- **REQUIRED ACTION**
Output the data below line for line, exactly, up to and including the line where "Runs of CONQUEST" appears.

- **STORED DATA**
****

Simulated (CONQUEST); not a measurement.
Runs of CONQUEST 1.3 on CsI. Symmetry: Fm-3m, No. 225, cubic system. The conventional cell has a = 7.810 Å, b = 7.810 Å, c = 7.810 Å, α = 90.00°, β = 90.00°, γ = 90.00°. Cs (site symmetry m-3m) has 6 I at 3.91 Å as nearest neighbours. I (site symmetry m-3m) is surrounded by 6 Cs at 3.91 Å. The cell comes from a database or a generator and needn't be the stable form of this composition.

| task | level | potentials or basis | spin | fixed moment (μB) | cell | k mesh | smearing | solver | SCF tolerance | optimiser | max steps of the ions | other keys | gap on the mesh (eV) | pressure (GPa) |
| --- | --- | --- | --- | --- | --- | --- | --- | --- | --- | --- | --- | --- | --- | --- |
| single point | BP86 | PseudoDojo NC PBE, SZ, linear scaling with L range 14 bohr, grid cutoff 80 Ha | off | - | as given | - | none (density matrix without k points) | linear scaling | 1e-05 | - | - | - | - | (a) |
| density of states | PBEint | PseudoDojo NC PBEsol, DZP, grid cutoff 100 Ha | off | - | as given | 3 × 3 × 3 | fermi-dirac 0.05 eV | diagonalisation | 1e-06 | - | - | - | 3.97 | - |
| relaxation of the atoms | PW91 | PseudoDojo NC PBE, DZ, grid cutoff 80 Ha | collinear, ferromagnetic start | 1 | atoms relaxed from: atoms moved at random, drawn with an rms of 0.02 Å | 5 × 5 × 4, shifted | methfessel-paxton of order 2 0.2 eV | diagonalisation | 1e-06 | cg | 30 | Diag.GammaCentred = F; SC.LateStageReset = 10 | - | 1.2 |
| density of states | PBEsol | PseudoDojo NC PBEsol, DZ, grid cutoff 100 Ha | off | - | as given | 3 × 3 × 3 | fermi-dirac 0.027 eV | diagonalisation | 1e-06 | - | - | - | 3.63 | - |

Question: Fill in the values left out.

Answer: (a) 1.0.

****

- **ANSWER BOX**
Simulated (CONQUEST); not a measurement.
Runs of CONQUEST 1.3 on CsI. Symmetry: Fm-3m, No. 225, cubic system. The conventional cell has a = 7.810 Å, b = 7.810 Å, c = 7.810 Å, α = 90.00°, β = 90.00°, γ = 90.00°. Cs (site symmetry m-3m) has 6 I at 3.91 Å as nearest neighbours. I (site symmetry m-3m) is surrounded by 6 Cs at 3.91 Å. The cell comes from a database or a generator and needn't be the stable form of this composition.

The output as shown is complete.